• _Work task_
Up to and including the line with "594, 594, 595.", restate the records below word for word, beginning with their first line.

------ Data records ------

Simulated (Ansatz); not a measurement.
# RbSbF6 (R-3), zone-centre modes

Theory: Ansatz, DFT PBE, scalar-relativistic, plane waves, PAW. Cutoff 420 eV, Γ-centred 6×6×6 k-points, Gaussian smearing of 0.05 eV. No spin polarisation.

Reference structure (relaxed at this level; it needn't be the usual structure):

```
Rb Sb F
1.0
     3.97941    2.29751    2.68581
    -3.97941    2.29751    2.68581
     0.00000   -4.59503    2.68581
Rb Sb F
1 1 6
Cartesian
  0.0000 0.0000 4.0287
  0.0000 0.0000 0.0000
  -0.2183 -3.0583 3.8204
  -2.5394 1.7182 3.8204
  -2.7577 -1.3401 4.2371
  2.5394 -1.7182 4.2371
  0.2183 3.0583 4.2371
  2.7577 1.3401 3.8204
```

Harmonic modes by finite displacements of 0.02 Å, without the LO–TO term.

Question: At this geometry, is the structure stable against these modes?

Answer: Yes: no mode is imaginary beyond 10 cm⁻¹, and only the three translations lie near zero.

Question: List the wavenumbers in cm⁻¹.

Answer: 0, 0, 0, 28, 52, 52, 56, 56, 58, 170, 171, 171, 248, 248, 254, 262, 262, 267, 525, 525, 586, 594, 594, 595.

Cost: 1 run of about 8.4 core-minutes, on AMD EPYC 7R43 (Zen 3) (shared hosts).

------

• _Written solution_
Simulated (Ansatz); not a measurement.
# RbSbF6 (R-3), zone-centre modes

Theory: Ansatz, DFT PBE, scalar-relativistic, plane waves, PAW. Cutoff 420 eV, Γ-centred 6×6×6 k-points, Gaussian smearing of 0.05 eV. No spin polarisation.

Reference structure (relaxed at this level; it needn't be the usual structure):

```
Rb Sb F
1.0
     3.97941    2.29751    2.68581
    -3.97941    2.29751    2.68581
     0.00000   -4.59503    2.68581
Rb Sb F
1 1 6
Cartesian
  0.0000 0.0000 4.0287
  0.0000 0.0000 0.0000
  -0.2183 -3.0583 3.8204
  -2.5394 1.7182 3.8204
  -2.7577 -1.3401 4.2371
  2.5394 -1.7182 4.2371
  0.2183 3.0583 4.2371
  2.7577 1.3401 3.8204
```

Harmonic modes by finite displacements of 0.02 Å, without the LO–TO term.

Question: At this geometry, is the structure stable against these modes?

Answer: Yes: no mode is imaginary beyond 10 cm⁻¹, and only the three translations lie near zero.

Question: List the wavenumbers in cm⁻¹.

Answer: 0, 0, 0, 28, 52, 52, 56, 56, 58, 170, 171, 171, 248, 248, 254, 262, 262, 267, 525, 525, 586, 594, 594, 595.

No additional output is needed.